> **Exercise**:
In the entries below, find the line containing "# Green-function transport: 1" and the line containing "Changed here: layers 4.". Copy those two lines and everything between them exactly, and only that.

> **Extracted records**:
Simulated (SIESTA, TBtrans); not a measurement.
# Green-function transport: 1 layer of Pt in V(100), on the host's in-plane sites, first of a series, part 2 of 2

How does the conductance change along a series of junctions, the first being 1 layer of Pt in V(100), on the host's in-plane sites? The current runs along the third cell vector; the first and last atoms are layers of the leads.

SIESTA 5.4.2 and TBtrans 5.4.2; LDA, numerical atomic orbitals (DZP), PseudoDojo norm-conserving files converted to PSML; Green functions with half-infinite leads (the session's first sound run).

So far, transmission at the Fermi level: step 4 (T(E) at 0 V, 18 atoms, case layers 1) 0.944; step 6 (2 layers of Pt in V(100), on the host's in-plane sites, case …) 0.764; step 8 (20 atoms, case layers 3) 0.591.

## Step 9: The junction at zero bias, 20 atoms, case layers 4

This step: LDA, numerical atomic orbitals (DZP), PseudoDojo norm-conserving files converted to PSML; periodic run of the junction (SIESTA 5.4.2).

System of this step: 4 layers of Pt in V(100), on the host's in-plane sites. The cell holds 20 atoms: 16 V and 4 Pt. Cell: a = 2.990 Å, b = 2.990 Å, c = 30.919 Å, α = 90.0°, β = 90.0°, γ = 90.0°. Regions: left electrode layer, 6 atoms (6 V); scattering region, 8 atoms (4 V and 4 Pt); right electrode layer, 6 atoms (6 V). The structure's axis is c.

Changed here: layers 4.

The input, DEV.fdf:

> **Your solution**:
# Green-function transport: 1 layer of Pt in V(100), on the host's in-plane sites, first of a series, part 2 of 2

How does the conductance change along a series of junctions, the first being 1 layer of Pt in V(100), on the host's in-plane sites? The current runs along the third cell vector; the first and last atoms are layers of the leads.

SIESTA 5.4.2 and TBtrans 5.4.2; LDA, numerical atomic orbitals (DZP), PseudoDojo norm-conserving files converted to PSML; Green functions with half-infinite leads (the session's first sound run).

So far, transmission at the Fermi level: step 4 (T(E) at 0 V, 18 atoms, case layers 1) 0.944; step 6 (2 layers of Pt in V(100), on the host's in-plane sites, case …) 0.764; step 8 (20 atoms, case layers 3) 0.591.

## Step 9: The junction at zero bias, 20 atoms, case layers 4

This step: LDA, numerical atomic orbitals (DZP), PseudoDojo norm-conserving files converted to PSML; periodic run of the junction (SIESTA 5.4.2).

System of this step: 4 layers of Pt in V(100), on the host's in-plane sites. The cell holds 20 atoms: 16 V and 4 Pt. Cell: a = 2.990 Å, b = 2.990 Å, c = 30.919 Å, α = 90.0°, β = 90.0°, γ = 90.0°. Regions: left electrode layer, 6 atoms (6 V); scattering region, 8 atoms (4 V and 4 Pt); right electrode layer, 6 atoms (6 V). The structure's axis is c.

Changed here: layers 4.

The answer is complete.